_Exercise_
Starting at the first line of the data below, repeat each line word for word up to and including the line with "- method: GFN2-xTB".

─── Dataset excerpts ───

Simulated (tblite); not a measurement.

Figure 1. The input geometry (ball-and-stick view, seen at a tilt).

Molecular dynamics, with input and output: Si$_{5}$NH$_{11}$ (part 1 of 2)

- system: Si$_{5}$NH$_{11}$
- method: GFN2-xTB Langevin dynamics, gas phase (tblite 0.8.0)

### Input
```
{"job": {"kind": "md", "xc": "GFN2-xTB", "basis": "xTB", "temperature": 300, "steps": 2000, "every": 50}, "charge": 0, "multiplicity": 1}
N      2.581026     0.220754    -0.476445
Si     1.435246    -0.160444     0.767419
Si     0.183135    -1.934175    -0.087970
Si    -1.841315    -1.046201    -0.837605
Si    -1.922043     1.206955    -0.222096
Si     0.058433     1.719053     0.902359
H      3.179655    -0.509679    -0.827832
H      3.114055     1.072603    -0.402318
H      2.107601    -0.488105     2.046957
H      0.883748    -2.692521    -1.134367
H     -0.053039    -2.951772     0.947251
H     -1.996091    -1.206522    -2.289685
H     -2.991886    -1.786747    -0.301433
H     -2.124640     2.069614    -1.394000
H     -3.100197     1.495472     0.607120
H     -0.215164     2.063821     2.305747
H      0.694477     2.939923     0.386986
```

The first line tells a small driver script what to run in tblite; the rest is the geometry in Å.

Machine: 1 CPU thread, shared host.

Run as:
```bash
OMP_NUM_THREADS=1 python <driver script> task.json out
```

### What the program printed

───

_Response area_
Simulated (tblite); not a measurement.

Figure 1. The input geometry (ball-and-stick view, seen at a tilt).

Molecular dynamics, with input and output: Si$_{5}$NH$_{11}$ (part 1 of 2)

- system: Si$_{5}$NH$_{11}$
- method: GFN2-xTB Langevin dynamics, gas phase (tblite 0.8.0)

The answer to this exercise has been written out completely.